### Record extracts
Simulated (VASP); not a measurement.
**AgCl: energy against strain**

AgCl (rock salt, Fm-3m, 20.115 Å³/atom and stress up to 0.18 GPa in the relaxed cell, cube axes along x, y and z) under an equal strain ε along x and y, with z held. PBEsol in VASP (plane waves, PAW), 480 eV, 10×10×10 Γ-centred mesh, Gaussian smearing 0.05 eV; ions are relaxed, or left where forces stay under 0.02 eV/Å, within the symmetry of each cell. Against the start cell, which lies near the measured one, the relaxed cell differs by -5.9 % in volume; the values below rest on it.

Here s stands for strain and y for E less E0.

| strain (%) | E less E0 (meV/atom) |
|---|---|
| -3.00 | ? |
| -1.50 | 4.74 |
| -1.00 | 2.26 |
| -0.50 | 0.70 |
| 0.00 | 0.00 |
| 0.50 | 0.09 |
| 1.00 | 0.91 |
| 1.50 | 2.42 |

### Work request
With nothing added or dropped, retype the listing above.

### Your solution
Simulated (VASP); not a measurement.
**AgCl: energy against strain**

AgCl (rock salt, Fm-3m, 20.115 Å³/atom and stress up to 0.18 GPa in the relaxed cell, cube axes along x, y and z) under an equal strain ε along x and y, with z held. PBEsol in VASP (plane waves, PAW), 480 eV, 10×10×10 Γ-centred mesh, Gaussian smearing 0.05 eV; ions are relaxed, or left where forces stay under 0.02 eV/Å, within the symmetry of each cell. Against the start cell, which lies near the measured one, the relaxed cell differs by -5.9 % in volume; the values below rest on it.

Here s stands for strain and y for E less E0.

| strain (%) | E less E0 (meV/atom) |
|---|---|
| -3.00 | ? |
| -1.50 | 4.74 |
| -1.00 | 2.26 |
| -0.50 | 0.70 |
| 0.00 | 0.00 |
| 0.50 | 0.09 |
| 1.00 | 0.91 |
| 1.50 | 2.42 |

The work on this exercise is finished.